◆ **INFORMATION PROVIDED**
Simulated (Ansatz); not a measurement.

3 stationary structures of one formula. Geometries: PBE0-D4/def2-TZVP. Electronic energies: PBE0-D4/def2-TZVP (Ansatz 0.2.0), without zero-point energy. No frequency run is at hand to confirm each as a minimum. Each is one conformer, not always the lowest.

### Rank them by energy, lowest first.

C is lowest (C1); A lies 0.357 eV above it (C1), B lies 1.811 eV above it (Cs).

◆ **BRIEF**
Look above for the line with "3 stationary structures"; retype exactly that line, every line after it up to the line with "### Rank them by energy, lowest first.", and that line too, nothing else.

◆ **TASK RESPONSE**
3 stationary structures of one formula. Geometries: PBE0-D4/def2-TZVP. Electronic energies: PBE0-D4/def2-TZVP (Ansatz 0.2.0), without zero-point energy. No frequency run is at hand to confirm each as a minimum. Each is one conformer, not always the lowest.

### Rank them by energy, lowest first.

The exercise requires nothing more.